BRIEF: Give back all of the data exactly. Leave nothing out.

SUPPLIED RECORDS:
*** Begin section ***
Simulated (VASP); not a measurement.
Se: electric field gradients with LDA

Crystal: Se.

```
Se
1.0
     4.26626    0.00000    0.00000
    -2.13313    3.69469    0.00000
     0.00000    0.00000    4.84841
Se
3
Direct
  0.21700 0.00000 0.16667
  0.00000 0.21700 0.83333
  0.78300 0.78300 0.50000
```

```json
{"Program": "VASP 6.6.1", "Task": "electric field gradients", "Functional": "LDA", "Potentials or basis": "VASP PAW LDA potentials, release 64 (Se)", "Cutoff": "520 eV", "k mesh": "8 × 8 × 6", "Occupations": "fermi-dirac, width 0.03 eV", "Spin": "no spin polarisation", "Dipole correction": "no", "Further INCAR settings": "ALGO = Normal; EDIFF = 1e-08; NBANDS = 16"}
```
*** End section ***

ANSWER SECTION:
Simulated (VASP); not a measurement.
Se: electric field gradients with LDA

Crystal: Se.

```
Se
1.0
     4.26626    0.00000    0.00000
    -2.13313    3.69469    0.00000
     0.00000    0.00000    4.84841
Se
3
Direct
  0.21700 0.00000 0.16667
  0.00000 0.21700 0.83333
  0.78300 0.78300 0.50000
```

```json
{"Program": "VASP 6.6.1", "Task": "electric field gradients", "Functional": "LDA", "Potentials or basis": "VASP PAW LDA potentials, release 64 (Se)", "Cutoff": "520 eV", "k mesh": "8 × 8 × 6", "Occupations": "fermi-dirac, width 0.03 eV", "Spin": "no spin polarisation", "Dipole correction": "no", "Further INCAR settings": "ALGO = Normal; EDIFF = 1e-08; NBANDS = 16"}
```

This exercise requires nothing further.